*** Records supplied ***
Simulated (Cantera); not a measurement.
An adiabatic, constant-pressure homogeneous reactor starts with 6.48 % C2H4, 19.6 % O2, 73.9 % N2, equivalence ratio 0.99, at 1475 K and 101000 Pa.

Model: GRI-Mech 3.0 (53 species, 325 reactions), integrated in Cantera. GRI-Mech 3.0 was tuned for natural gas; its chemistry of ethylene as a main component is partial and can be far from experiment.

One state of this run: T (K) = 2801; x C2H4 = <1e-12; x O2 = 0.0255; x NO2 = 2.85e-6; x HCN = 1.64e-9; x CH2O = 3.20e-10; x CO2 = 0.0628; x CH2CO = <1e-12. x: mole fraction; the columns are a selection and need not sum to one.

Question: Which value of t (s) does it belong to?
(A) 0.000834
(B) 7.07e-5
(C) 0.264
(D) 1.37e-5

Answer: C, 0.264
***

Set the entries above down again, each one exactly as written.

* _Result_
Simulated (Cantera); not a measurement.
An adiabatic, constant-pressure homogeneous reactor starts with 6.48 % C2H4, 19.6 % O2, 73.9 % N2, equivalence ratio 0.99, at 1475 K and 101000 Pa.

Model: GRI-Mech 3.0 (53 species, 325 reactions), integrated in Cantera. GRI-Mech 3.0 was tuned for natural gas; its chemistry of ethylene as a main component is partial and can be far from experiment.

One state of this run: T (K) = 2801; x C2H4 = <1e-12; x O2 = 0.0255; x NO2 = 2.85e-6; x HCN = 1.64e-9; x CH2O = 3.20e-10; x CO2 = 0.0628; x CH2CO = <1e-12. x: mole fraction; the columns are a selection and need not sum to one.

Question: Which value of t (s) does it belong to?
(A) 0.000834
(B) 7.07e-5
(C) 0.264
(D) 1.37e-5

Answer: C, 0.264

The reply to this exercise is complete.